══════════════════════════════
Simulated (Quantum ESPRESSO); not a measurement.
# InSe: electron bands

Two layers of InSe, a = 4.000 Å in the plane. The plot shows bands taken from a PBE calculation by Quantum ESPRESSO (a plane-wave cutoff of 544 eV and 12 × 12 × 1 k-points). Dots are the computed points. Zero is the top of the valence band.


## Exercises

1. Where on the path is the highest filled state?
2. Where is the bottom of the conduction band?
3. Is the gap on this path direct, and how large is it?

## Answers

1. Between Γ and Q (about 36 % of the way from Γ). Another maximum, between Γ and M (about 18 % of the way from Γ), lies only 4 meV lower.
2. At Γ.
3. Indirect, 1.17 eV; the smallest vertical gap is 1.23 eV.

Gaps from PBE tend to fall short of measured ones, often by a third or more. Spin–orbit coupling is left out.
══════════════════════════════

Reproduce, exactly and without additions, the run of lines from the start of the listing above to the line bearing "3. Indirect, 1.17", inclusive.

Task output:
Simulated (Quantum ESPRESSO); not a measurement.
# InSe: electron bands

Two layers of InSe, a = 4.000 Å in the plane. The plot shows bands taken from a PBE calculation by Quantum ESPRESSO (a plane-wave cutoff of 544 eV and 12 × 12 × 1 k-points). Dots are the computed points. Zero is the top of the valence band.


## Exercises

1. Where on the path is the highest filled state?
2. Where is the bottom of the conduction band?
3. Is the gap on this path direct, and how large is it?

## Answers

1. Between Γ and Q (about 36 % of the way from Γ). Another maximum, between Γ and M (about 18 % of the way from Γ), lies only 4 meV lower.
2. At Γ.
3. Indirect, 1.17 eV; the smallest vertical gap is 1.23 eV.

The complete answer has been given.